**Work order:** If a line contains "system as given**", it is the last one to write out; begin with the first line of the records and copy each exactly.

**Data for analysis:**
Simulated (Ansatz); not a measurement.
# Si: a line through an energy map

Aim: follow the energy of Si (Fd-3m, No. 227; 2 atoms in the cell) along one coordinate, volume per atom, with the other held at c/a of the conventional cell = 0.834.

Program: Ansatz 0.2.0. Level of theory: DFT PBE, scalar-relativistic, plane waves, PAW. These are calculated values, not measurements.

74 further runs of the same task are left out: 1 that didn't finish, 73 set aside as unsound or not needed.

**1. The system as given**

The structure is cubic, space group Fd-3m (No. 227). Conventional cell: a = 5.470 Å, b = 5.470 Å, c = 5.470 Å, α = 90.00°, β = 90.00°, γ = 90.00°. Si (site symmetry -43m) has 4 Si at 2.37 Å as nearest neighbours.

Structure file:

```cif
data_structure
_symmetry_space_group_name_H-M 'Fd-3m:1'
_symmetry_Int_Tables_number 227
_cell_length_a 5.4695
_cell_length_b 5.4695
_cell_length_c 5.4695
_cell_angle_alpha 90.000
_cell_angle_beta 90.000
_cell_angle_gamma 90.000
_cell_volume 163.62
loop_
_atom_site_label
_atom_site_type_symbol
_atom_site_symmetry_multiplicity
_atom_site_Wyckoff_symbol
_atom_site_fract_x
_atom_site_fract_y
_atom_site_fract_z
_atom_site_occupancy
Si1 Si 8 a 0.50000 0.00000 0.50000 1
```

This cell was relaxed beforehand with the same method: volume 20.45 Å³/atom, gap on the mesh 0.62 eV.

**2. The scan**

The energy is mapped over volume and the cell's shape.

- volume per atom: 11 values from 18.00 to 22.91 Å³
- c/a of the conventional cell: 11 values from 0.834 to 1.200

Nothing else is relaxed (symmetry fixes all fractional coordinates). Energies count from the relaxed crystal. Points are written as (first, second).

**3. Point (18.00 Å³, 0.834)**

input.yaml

**Written reply:**
Simulated (Ansatz); not a measurement.
# Si: a line through an energy map

Aim: follow the energy of Si (Fd-3m, No. 227; 2 atoms in the cell) along one coordinate, volume per atom, with the other held at c/a of the conventional cell = 0.834.

Program: Ansatz 0.2.0. Level of theory: DFT PBE, scalar-relativistic, plane waves, PAW. These are calculated values, not measurements.

74 further runs of the same task are left out: 1 that didn't finish, 73 set aside as unsound or not needed.

**1. The system as given**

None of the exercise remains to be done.